——
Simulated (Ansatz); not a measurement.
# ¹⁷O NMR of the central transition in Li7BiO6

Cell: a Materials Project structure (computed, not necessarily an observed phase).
——

REQUIRED ACTION:
Please transcribe the material line by line, exactly, from its opening line through the line that contains "# ¹⁷O NMR of".

WRITTEN ANSWER:
Simulated (Ansatz); not a measurement.
# ¹⁷O NMR of the central transition in Li7BiO6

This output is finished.